Send back every line of the data exactly.

DATA SUPPLIED section start

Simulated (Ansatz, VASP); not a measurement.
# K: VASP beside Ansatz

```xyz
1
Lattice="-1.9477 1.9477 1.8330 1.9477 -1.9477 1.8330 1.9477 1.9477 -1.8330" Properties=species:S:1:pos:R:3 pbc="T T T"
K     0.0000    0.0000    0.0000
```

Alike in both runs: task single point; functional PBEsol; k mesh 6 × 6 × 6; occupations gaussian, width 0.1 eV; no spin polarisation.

DATA SUPPLIED section end

RESPONSE AREA →
Simulated (Ansatz, VASP); not a measurement.
# K: VASP beside Ansatz

```xyz
1
Lattice="-1.9477 1.9477 1.8330 1.9477 -1.9477 1.8330 1.9477 1.9477 -1.8330" Properties=species:S:1:pos:R:3 pbc="T T T"
K     0.0000    0.0000    0.0000
```

Alike in both runs: task single point; functional PBEsol; k mesh 6 × 6 × 6; occupations gaussian, width 0.1 eV; no spin polarisation.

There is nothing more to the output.